* Exercise: Each record should be output exactly, with every character kept.

* Data supplied:
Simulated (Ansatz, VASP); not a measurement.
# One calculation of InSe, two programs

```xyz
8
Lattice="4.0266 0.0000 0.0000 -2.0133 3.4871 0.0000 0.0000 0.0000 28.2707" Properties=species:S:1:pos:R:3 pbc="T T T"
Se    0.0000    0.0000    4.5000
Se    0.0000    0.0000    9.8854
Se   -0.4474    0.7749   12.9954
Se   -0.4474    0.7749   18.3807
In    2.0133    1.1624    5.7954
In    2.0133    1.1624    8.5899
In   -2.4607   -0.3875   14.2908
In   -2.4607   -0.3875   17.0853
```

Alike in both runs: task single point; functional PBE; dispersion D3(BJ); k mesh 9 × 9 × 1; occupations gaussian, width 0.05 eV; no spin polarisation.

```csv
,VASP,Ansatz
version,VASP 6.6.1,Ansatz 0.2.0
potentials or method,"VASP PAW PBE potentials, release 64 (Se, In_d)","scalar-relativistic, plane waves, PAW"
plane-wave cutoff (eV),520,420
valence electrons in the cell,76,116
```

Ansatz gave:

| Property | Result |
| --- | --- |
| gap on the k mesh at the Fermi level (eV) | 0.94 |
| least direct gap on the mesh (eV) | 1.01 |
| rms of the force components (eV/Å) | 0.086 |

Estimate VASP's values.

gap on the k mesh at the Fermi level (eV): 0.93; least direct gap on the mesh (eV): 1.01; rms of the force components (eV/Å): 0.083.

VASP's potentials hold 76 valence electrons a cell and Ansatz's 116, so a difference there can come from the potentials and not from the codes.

* Task output:
Simulated (Ansatz, VASP); not a measurement.
# One calculation of InSe, two programs

```xyz
8
Lattice="4.0266 0.0000 0.0000 -2.0133 3.4871 0.0000 0.0000 0.0000 28.2707" Properties=species:S:1:pos:R:3 pbc="T T T"
Se    0.0000    0.0000    4.5000
Se    0.0000    0.0000    9.8854
Se   -0.4474    0.7749   12.9954
Se   -0.4474    0.7749   18.3807
In    2.0133    1.1624    5.7954
In    2.0133    1.1624    8.5899
In   -2.4607   -0.3875   14.2908
In   -2.4607   -0.3875   17.0853
```

Alike in both runs: task single point; functional PBE; dispersion D3(BJ); k mesh 9 × 9 × 1; occupations gaussian, width 0.05 eV; no spin polarisation.

```csv
,VASP,Ansatz
version,VASP 6.6.1,Ansatz 0.2.0
potentials or method,"VASP PAW PBE potentials, release 64 (Se, In_d)","scalar-relativistic, plane waves, PAW"
plane-wave cutoff (eV),520,420
valence electrons in the cell,76,116
```

Ansatz gave:

| Property | Result |
| --- | --- |
| gap on the k mesh at the Fermi level (eV) | 0.94 |
| least direct gap on the mesh (eV) | 1.01 |
| rms of the force components (eV/Å) | 0.086 |

Estimate VASP's values.

gap on the k mesh at the Fermi level (eV): 0.93; least direct gap on the mesh (eV): 1.01; rms of the force components (eV/Å): 0.083.

VASP's potentials hold 76 valence electrons a cell and Ansatz's 116, so a difference there can come from the potentials and not from the codes.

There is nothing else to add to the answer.